= = = = =

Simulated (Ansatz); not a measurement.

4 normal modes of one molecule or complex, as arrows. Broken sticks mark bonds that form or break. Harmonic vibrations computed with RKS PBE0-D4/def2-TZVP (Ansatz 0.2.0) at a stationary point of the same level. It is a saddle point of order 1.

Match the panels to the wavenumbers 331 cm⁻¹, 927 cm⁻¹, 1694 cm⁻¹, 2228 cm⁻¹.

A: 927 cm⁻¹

= = = = =

[ACTIVITY] Give back each line above exactly as written.

[RESPONSE]
Simulated (Ansatz); not a measurement.

4 normal modes of one molecule or complex, as arrows. Broken sticks mark bonds that form or break. Harmonic vibrations computed with RKS PBE0-D4/def2-TZVP (Ansatz 0.2.0) at a stationary point of the same level. It is a saddle point of order 1.

Match the panels to the wavenumbers 331 cm⁻¹, 927 cm⁻¹, 1694 cm⁻¹, 2228 cm⁻¹.

A: 927 cm⁻¹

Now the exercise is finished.